[Data under study — start]

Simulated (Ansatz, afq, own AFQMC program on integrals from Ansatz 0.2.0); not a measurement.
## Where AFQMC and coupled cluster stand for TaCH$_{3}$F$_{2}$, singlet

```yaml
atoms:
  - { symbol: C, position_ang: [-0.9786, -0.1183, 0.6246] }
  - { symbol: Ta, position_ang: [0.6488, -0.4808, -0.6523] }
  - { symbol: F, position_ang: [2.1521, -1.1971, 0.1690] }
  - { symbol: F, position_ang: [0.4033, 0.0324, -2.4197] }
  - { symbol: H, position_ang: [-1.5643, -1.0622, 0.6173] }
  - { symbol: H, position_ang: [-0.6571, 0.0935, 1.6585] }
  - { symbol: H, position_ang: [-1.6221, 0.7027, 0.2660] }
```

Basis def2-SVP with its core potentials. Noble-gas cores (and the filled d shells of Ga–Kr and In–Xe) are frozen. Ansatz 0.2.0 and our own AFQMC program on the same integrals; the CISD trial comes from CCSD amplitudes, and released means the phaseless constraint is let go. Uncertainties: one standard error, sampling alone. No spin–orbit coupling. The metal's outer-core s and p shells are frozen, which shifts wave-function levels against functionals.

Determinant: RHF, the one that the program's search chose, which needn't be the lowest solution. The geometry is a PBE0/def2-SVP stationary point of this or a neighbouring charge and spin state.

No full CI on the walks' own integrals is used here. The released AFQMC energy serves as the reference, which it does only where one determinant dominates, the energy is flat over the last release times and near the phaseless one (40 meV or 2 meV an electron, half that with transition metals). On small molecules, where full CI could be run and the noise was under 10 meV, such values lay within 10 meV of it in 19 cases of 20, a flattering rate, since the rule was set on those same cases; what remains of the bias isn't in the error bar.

[Data under study — finish]

→ Work item:
Would you please write out, exactly and with no other lines, the stretch of the listing above from the line containing "Basis def2-SVP with" through the line containing "Determinant: RHF, the"?

→ Answer box:
Basis def2-SVP with its core potentials. Noble-gas cores (and the filled d shells of Ga–Kr and In–Xe) are frozen. Ansatz 0.2.0 and our own AFQMC program on the same integrals; the CISD trial comes from CCSD amplitudes, and released means the phaseless constraint is let go. Uncertainties: one standard error, sampling alone. No spin–orbit coupling. The metal's outer-core s and p shells are frozen, which shifts wave-function levels against functionals.

Determinant: RHF, the one that the program's search chose, which needn't be the lowest solution. The geometry is a PBE0/def2-SVP stationary point of this or a neighbouring charge and spin state.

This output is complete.